● **Work item**
Extract the first line through the line containing "Give the shortest" from the listing below, exactly as written.

● **Supplied entries**
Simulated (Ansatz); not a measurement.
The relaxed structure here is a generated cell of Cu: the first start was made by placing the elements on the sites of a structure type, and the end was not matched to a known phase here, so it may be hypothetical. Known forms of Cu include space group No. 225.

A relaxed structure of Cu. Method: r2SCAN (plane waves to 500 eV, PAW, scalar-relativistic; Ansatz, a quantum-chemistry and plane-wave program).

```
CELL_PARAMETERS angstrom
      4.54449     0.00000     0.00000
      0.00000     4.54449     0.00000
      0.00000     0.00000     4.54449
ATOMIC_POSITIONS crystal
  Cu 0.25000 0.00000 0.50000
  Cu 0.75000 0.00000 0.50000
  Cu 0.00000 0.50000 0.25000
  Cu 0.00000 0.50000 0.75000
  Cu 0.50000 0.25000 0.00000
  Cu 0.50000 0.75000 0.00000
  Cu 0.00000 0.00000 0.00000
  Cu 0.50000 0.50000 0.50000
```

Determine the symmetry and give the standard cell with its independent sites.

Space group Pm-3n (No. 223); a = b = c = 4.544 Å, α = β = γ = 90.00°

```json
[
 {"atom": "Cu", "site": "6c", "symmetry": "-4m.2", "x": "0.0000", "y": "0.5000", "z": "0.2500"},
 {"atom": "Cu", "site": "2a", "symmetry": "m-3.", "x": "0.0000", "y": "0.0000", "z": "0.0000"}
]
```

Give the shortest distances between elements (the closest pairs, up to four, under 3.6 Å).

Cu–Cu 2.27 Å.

● **Response**
Simulated (Ansatz); not a measurement.
The relaxed structure here is a generated cell of Cu: the first start was made by placing the elements on the sites of a structure type, and the end was not matched to a known phase here, so it may be hypothetical. Known forms of Cu include space group No. 225.

A relaxed structure of Cu. Method: r2SCAN (plane waves to 500 eV, PAW, scalar-relativistic; Ansatz, a quantum-chemistry and plane-wave program).

```
CELL_PARAMETERS angstrom
      4.54449     0.00000     0.00000
      0.00000     4.54449     0.00000
      0.00000     0.00000     4.54449
ATOMIC_POSITIONS crystal
  Cu 0.25000 0.00000 0.50000
  Cu 0.75000 0.00000 0.50000
  Cu 0.00000 0.50000 0.25000
  Cu 0.00000 0.50000 0.75000
  Cu 0.50000 0.25000 0.00000
  Cu 0.50000 0.75000 0.00000
  Cu 0.00000 0.00000 0.00000
  Cu 0.50000 0.50000 0.50000
```

Determine the symmetry and give the standard cell with its independent sites.

Space group Pm-3n (No. 223); a = b = c = 4.544 Å, α = β = γ = 90.00°

```json
[
 {"atom": "Cu", "site": "6c", "symmetry": "-4m.2", "x": "0.0000", "y": "0.5000", "z": "0.2500"},
 {"atom": "Cu", "site": "2a", "symmetry": "m-3.", "x": "0.0000", "y": "0.0000", "z": "0.0000"}
]
```

Give the shortest distances between elements (the closest pairs, up to four, under 3.6 Å).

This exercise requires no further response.